* _Assignment_:
When you reach the line in the data below that contains "# Dilute partial oxidation", please start repeating lines exactly, and stop after the line that contains "An isothermal, constant-pressure", repeating nothing else.

:: Data for analysis

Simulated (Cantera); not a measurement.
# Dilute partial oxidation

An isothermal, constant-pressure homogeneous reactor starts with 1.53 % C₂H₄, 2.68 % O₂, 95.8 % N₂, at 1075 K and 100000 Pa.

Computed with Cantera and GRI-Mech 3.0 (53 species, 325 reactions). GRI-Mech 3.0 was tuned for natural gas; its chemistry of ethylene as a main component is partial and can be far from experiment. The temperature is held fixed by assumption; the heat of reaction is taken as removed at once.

::::

* _Your solution_:
# Dilute partial oxidation

An isothermal, constant-pressure homogeneous reactor starts with 1.53 % C₂H₄, 2.68 % O₂, 95.8 % N₂, at 1075 K and 100000 Pa.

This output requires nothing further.